Content starts

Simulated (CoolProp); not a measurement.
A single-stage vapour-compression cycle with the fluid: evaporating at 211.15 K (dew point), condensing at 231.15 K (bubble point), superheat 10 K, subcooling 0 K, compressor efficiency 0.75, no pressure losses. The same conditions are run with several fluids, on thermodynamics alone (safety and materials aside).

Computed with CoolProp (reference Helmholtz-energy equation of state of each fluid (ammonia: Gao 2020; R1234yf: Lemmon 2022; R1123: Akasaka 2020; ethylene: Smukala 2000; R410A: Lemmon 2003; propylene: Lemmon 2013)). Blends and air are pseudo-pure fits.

Content ends

Work request
Your task is to give back every record exactly.

Answer box
Simulated (CoolProp); not a measurement.
A single-stage vapour-compression cycle with the fluid: evaporating at 211.15 K (dew point), condensing at 231.15 K (bubble point), superheat 10 K, subcooling 0 K, compressor efficiency 0.75, no pressure losses. The same conditions are run with several fluids, on thermodynamics alone (safety and materials aside).

Computed with CoolProp (reference Helmholtz-energy equation of state of each fluid (ammonia: Gao 2020; R1234yf: Lemmon 2022; R1123: Akasaka 2020; ethylene: Smukala 2000; R410A: Lemmon 2003; propylene: Lemmon 2013)). Blends and air are pseudo-pure fits.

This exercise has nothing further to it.